Could the data underneath be repeated exactly, in full?

══════════════════════════════
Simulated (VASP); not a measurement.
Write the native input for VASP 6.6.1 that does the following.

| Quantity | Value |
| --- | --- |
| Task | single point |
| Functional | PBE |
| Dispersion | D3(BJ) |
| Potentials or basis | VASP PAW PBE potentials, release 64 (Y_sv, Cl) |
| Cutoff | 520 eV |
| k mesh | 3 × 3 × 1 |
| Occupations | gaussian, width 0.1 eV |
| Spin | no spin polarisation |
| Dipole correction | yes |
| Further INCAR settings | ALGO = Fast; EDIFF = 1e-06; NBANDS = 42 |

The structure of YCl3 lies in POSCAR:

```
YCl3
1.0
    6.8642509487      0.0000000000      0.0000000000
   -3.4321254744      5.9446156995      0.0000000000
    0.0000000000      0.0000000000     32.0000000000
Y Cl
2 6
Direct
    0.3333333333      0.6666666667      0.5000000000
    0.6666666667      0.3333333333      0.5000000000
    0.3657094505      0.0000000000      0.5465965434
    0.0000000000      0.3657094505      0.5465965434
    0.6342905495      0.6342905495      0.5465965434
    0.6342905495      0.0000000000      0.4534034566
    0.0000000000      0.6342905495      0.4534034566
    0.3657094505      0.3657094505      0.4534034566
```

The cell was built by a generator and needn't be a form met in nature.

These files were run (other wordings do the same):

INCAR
══════════════════════════════

- _WRITTEN REPLY_
Simulated (VASP); not a measurement.
Write the native input for VASP 6.6.1 that does the following.

| Quantity | Value |
| --- | --- |
| Task | single point |
| Functional | PBE |
| Dispersion | D3(BJ) |
| Potentials or basis | VASP PAW PBE potentials, release 64 (Y_sv, Cl) |
| Cutoff | 520 eV |
| k mesh | 3 × 3 × 1 |
| Occupations | gaussian, width 0.1 eV |
| Spin | no spin polarisation |
| Dipole correction | yes |
| Further INCAR settings | ALGO = Fast; EDIFF = 1e-06; NBANDS = 42 |

The structure of YCl3 lies in POSCAR:

```
YCl3
1.0
    6.8642509487      0.0000000000      0.0000000000
   -3.4321254744      5.9446156995      0.0000000000
    0.0000000000      0.0000000000     32.0000000000
Y Cl
2 6
Direct
    0.3333333333      0.6666666667      0.5000000000
    0.6666666667      0.3333333333      0.5000000000
    0.3657094505      0.0000000000      0.5465965434
    0.0000000000      0.3657094505      0.5465965434
    0.6342905495      0.6342905495      0.5465965434
    0.6342905495      0.0000000000      0.4534034566
    0.0000000000      0.6342905495      0.4534034566
    0.3657094505      0.3657094505      0.4534034566
```

The cell was built by a generator and needn't be a form met in nature.

These files were run (other wordings do the same):

INCAR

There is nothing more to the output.